....
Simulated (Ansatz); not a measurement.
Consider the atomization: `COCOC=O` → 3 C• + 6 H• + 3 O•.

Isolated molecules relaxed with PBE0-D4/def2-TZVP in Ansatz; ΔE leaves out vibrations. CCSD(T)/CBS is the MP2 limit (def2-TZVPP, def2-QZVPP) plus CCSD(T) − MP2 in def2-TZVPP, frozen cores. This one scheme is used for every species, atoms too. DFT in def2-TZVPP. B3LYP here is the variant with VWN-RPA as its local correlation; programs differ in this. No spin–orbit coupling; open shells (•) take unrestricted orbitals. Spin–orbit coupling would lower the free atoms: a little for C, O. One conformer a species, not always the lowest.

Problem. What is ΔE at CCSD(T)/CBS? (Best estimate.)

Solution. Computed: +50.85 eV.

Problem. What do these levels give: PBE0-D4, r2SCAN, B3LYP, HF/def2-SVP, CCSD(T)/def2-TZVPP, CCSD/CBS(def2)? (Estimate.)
....

(Brief)
Please set down each of the entries above exactly as given.

(Task output)
Simulated (Ansatz); not a measurement.
Consider the atomization: `COCOC=O` → 3 C• + 6 H• + 3 O•.

Isolated molecules relaxed with PBE0-D4/def2-TZVP in Ansatz; ΔE leaves out vibrations. CCSD(T)/CBS is the MP2 limit (def2-TZVPP, def2-QZVPP) plus CCSD(T) − MP2 in def2-TZVPP, frozen cores. This one scheme is used for every species, atoms too. DFT in def2-TZVPP. B3LYP here is the variant with VWN-RPA as its local correlation; programs differ in this. No spin–orbit coupling; open shells (•) take unrestricted orbitals. Spin–orbit coupling would lower the free atoms: a little for C, O. One conformer a species, not always the lowest.

Problem. What is ΔE at CCSD(T)/CBS? (Best estimate.)

Solution. Computed: +50.85 eV.

Problem. What do these levels give: PBE0-D4, r2SCAN, B3LYP, HF/def2-SVP, CCSD(T)/def2-TZVPP, CCSD/CBS(def2)? (Estimate.)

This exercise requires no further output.